GIVEN DATA section start

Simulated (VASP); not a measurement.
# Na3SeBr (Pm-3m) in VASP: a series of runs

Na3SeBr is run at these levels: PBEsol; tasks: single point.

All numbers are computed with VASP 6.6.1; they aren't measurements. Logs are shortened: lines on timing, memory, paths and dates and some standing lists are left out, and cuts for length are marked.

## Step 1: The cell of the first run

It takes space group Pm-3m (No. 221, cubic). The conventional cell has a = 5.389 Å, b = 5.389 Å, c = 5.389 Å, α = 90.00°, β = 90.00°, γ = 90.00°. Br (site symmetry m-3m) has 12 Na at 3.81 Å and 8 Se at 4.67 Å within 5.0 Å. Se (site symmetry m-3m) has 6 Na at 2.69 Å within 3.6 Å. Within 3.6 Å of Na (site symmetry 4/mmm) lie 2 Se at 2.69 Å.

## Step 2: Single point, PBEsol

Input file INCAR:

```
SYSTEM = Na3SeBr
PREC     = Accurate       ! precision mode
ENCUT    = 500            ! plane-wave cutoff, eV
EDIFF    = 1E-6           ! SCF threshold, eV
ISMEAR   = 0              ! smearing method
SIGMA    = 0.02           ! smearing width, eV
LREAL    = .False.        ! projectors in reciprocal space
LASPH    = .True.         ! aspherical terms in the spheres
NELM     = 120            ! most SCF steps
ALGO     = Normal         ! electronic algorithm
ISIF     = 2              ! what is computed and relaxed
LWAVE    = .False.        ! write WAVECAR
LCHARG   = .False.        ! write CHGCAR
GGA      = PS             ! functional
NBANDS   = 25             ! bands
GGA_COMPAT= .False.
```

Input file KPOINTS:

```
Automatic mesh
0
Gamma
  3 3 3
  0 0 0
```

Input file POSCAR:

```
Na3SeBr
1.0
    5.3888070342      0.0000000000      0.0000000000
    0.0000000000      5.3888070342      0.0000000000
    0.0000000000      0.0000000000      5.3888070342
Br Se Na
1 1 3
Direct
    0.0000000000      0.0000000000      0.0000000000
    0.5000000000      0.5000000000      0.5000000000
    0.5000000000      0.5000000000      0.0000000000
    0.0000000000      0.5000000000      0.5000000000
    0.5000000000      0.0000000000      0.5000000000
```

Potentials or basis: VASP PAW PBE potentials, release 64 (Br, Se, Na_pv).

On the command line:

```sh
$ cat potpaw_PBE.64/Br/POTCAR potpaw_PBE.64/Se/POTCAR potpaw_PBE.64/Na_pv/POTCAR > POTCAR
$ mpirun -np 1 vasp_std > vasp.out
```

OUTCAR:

GIVEN DATA section end

## ASSIGNMENT
The answer should consist of the lines from the first line of the entries through the line with "Na3SeBr is run", copied exactly.

## RESULT
Simulated (VASP); not a measurement.
# Na3SeBr (Pm-3m) in VASP: a series of runs

Na3SeBr is run at these levels: PBEsol; tasks: single point.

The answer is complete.